═══

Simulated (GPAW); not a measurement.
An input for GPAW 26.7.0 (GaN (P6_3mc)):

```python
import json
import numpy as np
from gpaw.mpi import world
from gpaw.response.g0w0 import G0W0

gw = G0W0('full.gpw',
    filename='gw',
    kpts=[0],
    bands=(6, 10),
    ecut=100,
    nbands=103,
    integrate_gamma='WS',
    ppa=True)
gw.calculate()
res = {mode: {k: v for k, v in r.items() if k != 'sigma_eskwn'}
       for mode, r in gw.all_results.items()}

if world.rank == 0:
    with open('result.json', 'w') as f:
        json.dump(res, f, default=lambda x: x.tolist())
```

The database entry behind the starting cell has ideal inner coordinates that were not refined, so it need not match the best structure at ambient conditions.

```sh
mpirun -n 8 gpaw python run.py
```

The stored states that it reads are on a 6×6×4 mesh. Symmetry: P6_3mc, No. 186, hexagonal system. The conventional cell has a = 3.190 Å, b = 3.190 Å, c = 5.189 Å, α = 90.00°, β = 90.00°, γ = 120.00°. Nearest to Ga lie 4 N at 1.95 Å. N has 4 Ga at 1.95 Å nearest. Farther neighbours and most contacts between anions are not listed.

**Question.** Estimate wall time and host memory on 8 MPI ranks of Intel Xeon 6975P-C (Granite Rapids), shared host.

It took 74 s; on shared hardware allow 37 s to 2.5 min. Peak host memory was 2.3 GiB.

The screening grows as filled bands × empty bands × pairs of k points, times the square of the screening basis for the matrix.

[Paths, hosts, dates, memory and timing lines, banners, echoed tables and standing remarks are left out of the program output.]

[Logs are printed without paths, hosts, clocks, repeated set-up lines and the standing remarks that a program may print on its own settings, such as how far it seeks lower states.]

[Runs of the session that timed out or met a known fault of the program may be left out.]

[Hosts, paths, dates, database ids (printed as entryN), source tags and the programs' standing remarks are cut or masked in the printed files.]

═══

Return the entries above unchanged, starting at the first line and stopping after the line with "[Paths, hosts, dates, memory".

Response box
Simulated (GPAW); not a measurement.
An input for GPAW 26.7.0 (GaN (P6_3mc)):

```python
import json
import numpy as np
from gpaw.mpi import world
from gpaw.response.g0w0 import G0W0

gw = G0W0('full.gpw',
    filename='gw',
    kpts=[0],
    bands=(6, 10),
    ecut=100,
    nbands=103,
    integrate_gamma='WS',
    ppa=True)
gw.calculate()
res = {mode: {k: v for k, v in r.items() if k != 'sigma_eskwn'}
       for mode, r in gw.all_results.items()}

if world.rank == 0:
    with open('result.json', 'w') as f:
        json.dump(res, f, default=lambda x: x.tolist())
```

The database entry behind the starting cell has ideal inner coordinates that were not refined, so it need not match the best structure at ambient conditions.

```sh
mpirun -n 8 gpaw python run.py
```

The stored states that it reads are on a 6×6×4 mesh. Symmetry: P6_3mc, No. 186, hexagonal system. The conventional cell has a = 3.190 Å, b = 3.190 Å, c = 5.189 Å, α = 90.00°, β = 90.00°, γ = 120.00°. Nearest to Ga lie 4 N at 1.95 Å. N has 4 Ga at 1.95 Å nearest. Farther neighbours and most contacts between anions are not listed.

**Question.** Estimate wall time and host memory on 8 MPI ranks of Intel Xeon 6975P-C (Granite Rapids), shared host.

It took 74 s; on shared hardware allow 37 s to 2.5 min. Peak host memory was 2.3 GiB.

The screening grows as filled bands × empty bands × pairs of k points, times the square of the screening basis for the matrix.

[Paths, hosts, dates, memory and timing lines, banners, echoed tables and standing remarks are left out of the program output.]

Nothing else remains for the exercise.